> **Assignment**:
In your reply, reproduce the lines from the first one below to the line containing "The starting structure**", inclusive, exactly as they stand.

> **Provided material**:
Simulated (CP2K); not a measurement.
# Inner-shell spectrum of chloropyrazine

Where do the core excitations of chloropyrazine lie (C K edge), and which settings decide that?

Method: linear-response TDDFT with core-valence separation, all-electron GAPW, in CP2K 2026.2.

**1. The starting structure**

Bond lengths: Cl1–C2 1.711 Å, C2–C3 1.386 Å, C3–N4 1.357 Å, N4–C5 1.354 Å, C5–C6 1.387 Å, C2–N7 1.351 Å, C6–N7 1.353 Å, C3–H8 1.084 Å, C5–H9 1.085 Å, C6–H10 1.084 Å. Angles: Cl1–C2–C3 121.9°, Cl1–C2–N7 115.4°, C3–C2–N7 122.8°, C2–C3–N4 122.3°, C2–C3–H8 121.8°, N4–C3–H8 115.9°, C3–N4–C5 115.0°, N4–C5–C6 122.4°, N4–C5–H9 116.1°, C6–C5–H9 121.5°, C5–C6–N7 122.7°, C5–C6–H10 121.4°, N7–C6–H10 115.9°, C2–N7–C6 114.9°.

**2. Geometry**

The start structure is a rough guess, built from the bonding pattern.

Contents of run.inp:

> **Task output**:
Simulated (CP2K); not a measurement.
# Inner-shell spectrum of chloropyrazine

Where do the core excitations of chloropyrazine lie (C K edge), and which settings decide that?

Method: linear-response TDDFT with core-valence separation, all-electron GAPW, in CP2K 2026.2.

**1. The starting structure**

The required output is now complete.